Would you please copy every line of the material that follows, exactly as it reads?

+===+
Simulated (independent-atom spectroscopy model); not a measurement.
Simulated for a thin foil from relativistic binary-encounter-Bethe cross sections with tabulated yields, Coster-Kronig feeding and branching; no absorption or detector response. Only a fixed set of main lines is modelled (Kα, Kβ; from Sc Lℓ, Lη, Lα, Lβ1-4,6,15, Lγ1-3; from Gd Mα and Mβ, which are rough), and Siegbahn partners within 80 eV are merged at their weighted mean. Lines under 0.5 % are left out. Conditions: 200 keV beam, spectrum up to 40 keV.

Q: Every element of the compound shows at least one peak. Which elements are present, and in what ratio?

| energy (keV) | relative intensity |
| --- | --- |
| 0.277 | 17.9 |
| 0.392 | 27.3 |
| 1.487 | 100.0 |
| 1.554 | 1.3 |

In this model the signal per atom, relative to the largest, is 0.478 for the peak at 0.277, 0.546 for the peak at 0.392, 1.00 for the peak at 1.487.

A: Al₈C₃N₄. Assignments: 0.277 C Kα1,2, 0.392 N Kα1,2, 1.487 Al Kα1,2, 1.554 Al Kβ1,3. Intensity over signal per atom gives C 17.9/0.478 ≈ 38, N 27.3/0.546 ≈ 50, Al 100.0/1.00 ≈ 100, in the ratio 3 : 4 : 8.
+===+

### Task answer
Simulated (independent-atom spectroscopy model); not a measurement.
Simulated for a thin foil from relativistic binary-encounter-Bethe cross sections with tabulated yields, Coster-Kronig feeding and branching; no absorption or detector response. Only a fixed set of main lines is modelled (Kα, Kβ; from Sc Lℓ, Lη, Lα, Lβ1-4,6,15, Lγ1-3; from Gd Mα and Mβ, which are rough), and Siegbahn partners within 80 eV are merged at their weighted mean. Lines under 0.5 % are left out. Conditions: 200 keV beam, spectrum up to 40 keV.

Q: Every element of the compound shows at least one peak. Which elements are present, and in what ratio?

| energy (keV) | relative intensity |
| --- | --- |
| 0.277 | 17.9 |
| 0.392 | 27.3 |
| 1.487 | 100.0 |
| 1.554 | 1.3 |

In this model the signal per atom, relative to the largest, is 0.478 for the peak at 0.277, 0.546 for the peak at 0.392, 1.00 for the peak at 1.487.

A: Al₈C₃N₄. Assignments: 0.277 C Kα1,2, 0.392 N Kα1,2, 1.487 Al Kα1,2, 1.554 Al Kβ1,3. Intensity over signal per atom gives C 17.9/0.478 ≈ 38, N 27.3/0.546 ≈ 50, Al 100.0/1.00 ≈ 100, in the ratio 3 : 4 : 8.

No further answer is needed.